- [Task item]
Repeat the records below line by line, exactly, finishing on the line that contains "## 2. The state with spin–orbit coupling".

::: Excerpted data :::

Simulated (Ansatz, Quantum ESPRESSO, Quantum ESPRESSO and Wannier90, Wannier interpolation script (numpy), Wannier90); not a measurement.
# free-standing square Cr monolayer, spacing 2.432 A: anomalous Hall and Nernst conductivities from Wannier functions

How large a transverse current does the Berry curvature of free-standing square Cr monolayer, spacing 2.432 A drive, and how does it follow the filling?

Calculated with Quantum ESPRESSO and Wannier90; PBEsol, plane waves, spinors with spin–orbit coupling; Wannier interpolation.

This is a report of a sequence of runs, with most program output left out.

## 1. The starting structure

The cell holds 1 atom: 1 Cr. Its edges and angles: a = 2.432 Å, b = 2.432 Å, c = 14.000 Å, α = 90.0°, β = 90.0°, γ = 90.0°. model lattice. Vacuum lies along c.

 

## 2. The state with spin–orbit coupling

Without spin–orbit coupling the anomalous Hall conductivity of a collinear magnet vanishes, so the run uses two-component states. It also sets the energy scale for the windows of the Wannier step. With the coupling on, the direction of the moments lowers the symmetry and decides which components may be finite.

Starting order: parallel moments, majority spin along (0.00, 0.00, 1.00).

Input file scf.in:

:::

- [Answer section]
Simulated (Ansatz, Quantum ESPRESSO, Quantum ESPRESSO and Wannier90, Wannier interpolation script (numpy), Wannier90); not a measurement.
# free-standing square Cr monolayer, spacing 2.432 A: anomalous Hall and Nernst conductivities from Wannier functions

How large a transverse current does the Berry curvature of free-standing square Cr monolayer, spacing 2.432 A drive, and how does it follow the filling?

Calculated with Quantum ESPRESSO and Wannier90; PBEsol, plane waves, spinors with spin–orbit coupling; Wannier interpolation.

This is a report of a sequence of runs, with most program output left out.

## 1. The starting structure

The cell holds 1 atom: 1 Cr. Its edges and angles: a = 2.432 Å, b = 2.432 Å, c = 14.000 Å, α = 90.0°, β = 90.0°, γ = 90.0°. model lattice. Vacuum lies along c.

 

## 2. The state with spin–orbit coupling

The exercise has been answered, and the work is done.